•••

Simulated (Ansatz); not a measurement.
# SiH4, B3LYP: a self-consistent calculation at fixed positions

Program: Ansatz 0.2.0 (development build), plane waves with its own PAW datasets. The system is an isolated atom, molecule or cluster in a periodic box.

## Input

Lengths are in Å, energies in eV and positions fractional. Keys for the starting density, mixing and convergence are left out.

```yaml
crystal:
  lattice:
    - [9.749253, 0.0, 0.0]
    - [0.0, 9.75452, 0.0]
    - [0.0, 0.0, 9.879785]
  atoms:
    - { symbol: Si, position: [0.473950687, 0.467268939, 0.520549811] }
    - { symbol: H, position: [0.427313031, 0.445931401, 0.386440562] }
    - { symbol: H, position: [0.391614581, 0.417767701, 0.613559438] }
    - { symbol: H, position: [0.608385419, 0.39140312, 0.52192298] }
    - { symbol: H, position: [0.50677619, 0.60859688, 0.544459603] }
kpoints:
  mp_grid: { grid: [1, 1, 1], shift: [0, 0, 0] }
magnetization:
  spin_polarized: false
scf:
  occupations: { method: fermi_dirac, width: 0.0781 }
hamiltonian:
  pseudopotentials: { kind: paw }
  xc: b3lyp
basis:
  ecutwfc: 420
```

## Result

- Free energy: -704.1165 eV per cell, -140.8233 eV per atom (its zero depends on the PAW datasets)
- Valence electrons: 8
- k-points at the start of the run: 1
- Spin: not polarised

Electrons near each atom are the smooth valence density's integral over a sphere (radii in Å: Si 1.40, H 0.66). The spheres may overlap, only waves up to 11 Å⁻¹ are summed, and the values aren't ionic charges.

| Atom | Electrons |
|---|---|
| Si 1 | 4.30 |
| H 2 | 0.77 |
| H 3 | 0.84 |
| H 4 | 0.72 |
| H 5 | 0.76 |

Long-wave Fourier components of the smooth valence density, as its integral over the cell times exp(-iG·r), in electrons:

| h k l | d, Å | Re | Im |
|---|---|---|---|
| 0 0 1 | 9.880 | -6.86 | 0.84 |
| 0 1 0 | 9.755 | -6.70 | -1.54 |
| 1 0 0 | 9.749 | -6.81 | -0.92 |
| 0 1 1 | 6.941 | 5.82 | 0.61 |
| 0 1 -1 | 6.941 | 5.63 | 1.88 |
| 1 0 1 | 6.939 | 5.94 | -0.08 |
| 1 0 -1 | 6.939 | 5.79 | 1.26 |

•••

[WORK INSTRUCTION]: Look above for the line holding "Lengths are in". Print it and every line after it, exactly, through the line holding "-6.70 | -1.54 |".

[TASK OUTPUT]:
Lengths are in Å, energies in eV and positions fractional. Keys for the starting density, mixing and convergence are left out.

```yaml
crystal:
  lattice:
    - [9.749253, 0.0, 0.0]
    - [0.0, 9.75452, 0.0]
    - [0.0, 0.0, 9.879785]
  atoms:
    - { symbol: Si, position: [0.473950687, 0.467268939, 0.520549811] }
    - { symbol: H, position: [0.427313031, 0.445931401, 0.386440562] }
    - { symbol: H, position: [0.391614581, 0.417767701, 0.613559438] }
    - { symbol: H, position: [0.608385419, 0.39140312, 0.52192298] }
    - { symbol: H, position: [0.50677619, 0.60859688, 0.544459603] }
kpoints:
  mp_grid: { grid: [1, 1, 1], shift: [0, 0, 0] }
magnetization:
  spin_polarized: false
scf:
  occupations: { method: fermi_dirac, width: 0.0781 }
hamiltonian:
  pseudopotentials: { kind: paw }
  xc: b3lyp
basis:
  ecutwfc: 420
```

## Result

- Free energy: -704.1165 eV per cell, -140.8233 eV per atom (its zero depends on the PAW datasets)
- Valence electrons: 8
- k-points at the start of the run: 1
- Spin: not polarised

Electrons near each atom are the smooth valence density's integral over a sphere (radii in Å: Si 1.40, H 0.66). The spheres may overlap, only waves up to 11 Å⁻¹ are summed, and the values aren't ionic charges.

| Atom | Electrons |
|---|---|
| Si 1 | 4.30 |
| H 2 | 0.77 |
| H 3 | 0.84 |
| H 4 | 0.72 |
| H 5 | 0.76 |

Long-wave Fourier components of the smooth valence density, as its integral over the cell times exp(-iG·r), in electrons:

| h k l | d, Å | Re | Im |
|---|---|---|---|
| 0 0 1 | 9.880 | -6.86 | 0.84 |
| 0 1 0 | 9.755 | -6.70 | -1.54 |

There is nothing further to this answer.